> **EXTRACTED DATA**:
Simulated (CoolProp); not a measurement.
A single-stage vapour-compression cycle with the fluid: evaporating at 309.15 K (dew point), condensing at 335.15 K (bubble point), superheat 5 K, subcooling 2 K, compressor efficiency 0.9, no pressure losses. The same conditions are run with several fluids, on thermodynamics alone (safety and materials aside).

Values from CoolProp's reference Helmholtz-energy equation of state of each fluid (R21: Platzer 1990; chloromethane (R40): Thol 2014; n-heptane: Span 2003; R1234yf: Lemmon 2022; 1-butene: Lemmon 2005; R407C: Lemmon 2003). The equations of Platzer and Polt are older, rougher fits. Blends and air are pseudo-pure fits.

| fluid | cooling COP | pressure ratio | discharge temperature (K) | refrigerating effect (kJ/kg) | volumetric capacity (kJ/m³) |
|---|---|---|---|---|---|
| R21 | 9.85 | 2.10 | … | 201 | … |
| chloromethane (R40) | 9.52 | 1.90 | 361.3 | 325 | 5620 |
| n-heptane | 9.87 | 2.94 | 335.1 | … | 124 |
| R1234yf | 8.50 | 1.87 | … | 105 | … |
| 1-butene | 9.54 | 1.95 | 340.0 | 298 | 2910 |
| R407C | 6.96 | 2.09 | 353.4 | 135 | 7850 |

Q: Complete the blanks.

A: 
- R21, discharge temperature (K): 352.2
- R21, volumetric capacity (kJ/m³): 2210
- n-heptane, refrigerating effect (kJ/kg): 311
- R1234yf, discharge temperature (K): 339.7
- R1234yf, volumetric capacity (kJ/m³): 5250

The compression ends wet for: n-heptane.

> **REQUIREMENT**: Could you write out all of the entries precisely as they stand?

> **RESPONSE BOX**:
Simulated (CoolProp); not a measurement.
A single-stage vapour-compression cycle with the fluid: evaporating at 309.15 K (dew point), condensing at 335.15 K (bubble point), superheat 5 K, subcooling 2 K, compressor efficiency 0.9, no pressure losses. The same conditions are run with several fluids, on thermodynamics alone (safety and materials aside).

Values from CoolProp's reference Helmholtz-energy equation of state of each fluid (R21: Platzer 1990; chloromethane (R40): Thol 2014; n-heptane: Span 2003; R1234yf: Lemmon 2022; 1-butene: Lemmon 2005; R407C: Lemmon 2003). The equations of Platzer and Polt are older, rougher fits. Blends and air are pseudo-pure fits.

| fluid | cooling COP | pressure ratio | discharge temperature (K) | refrigerating effect (kJ/kg) | volumetric capacity (kJ/m³) |
|---|---|---|---|---|---|
| R21 | 9.85 | 2.10 | … | 201 | … |
| chloromethane (R40) | 9.52 | 1.90 | 361.3 | 325 | 5620 |
| n-heptane | 9.87 | 2.94 | 335.1 | … | 124 |
| R1234yf | 8.50 | 1.87 | … | 105 | … |
| 1-butene | 9.54 | 1.95 | 340.0 | 298 | 2910 |
| R407C | 6.96 | 2.09 | 353.4 | 135 | 7850 |

Q: Complete the blanks.

A: 
- R21, discharge temperature (K): 352.2
- R21, volumetric capacity (kJ/m³): 2210
- n-heptane, refrigerating effect (kJ/kg): 311
- R1234yf, discharge temperature (K): 339.7
- R1234yf, volumetric capacity (kJ/m³): 5250

The compression ends wet for: n-heptane.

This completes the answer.